→ Work task
Your job is to retype the whole listing exactly.

→ Extracted material
──────────────────────────────

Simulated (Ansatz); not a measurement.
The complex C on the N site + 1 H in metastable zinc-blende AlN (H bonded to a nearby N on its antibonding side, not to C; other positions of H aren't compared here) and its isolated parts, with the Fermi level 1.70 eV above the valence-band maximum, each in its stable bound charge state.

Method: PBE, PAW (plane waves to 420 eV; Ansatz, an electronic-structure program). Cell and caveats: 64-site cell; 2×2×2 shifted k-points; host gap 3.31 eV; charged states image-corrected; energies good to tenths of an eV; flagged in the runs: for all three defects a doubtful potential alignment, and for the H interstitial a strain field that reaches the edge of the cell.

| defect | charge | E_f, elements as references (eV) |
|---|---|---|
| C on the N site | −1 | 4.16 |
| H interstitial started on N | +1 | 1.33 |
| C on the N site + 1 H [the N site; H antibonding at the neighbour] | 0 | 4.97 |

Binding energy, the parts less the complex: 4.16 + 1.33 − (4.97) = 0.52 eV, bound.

──────────────────────────────

→ Task result
Simulated (Ansatz); not a measurement.
The complex C on the N site + 1 H in metastable zinc-blende AlN (H bonded to a nearby N on its antibonding side, not to C; other positions of H aren't compared here) and its isolated parts, with the Fermi level 1.70 eV above the valence-band maximum, each in its stable bound charge state.

Method: PBE, PAW (plane waves to 420 eV; Ansatz, an electronic-structure program). Cell and caveats: 64-site cell; 2×2×2 shifted k-points; host gap 3.31 eV; charged states image-corrected; energies good to tenths of an eV; flagged in the runs: for all three defects a doubtful potential alignment, and for the H interstitial a strain field that reaches the edge of the cell.

| defect | charge | E_f, elements as references (eV) |
|---|---|---|
| C on the N site | −1 | 4.16 |
| H interstitial started on N | +1 | 1.33 |
| C on the N site + 1 H [the N site; H antibonding at the neighbour] | 0 | 4.97 |

Binding energy, the parts less the complex: 4.16 + 1.33 − (4.97) = 0.52 eV, bound.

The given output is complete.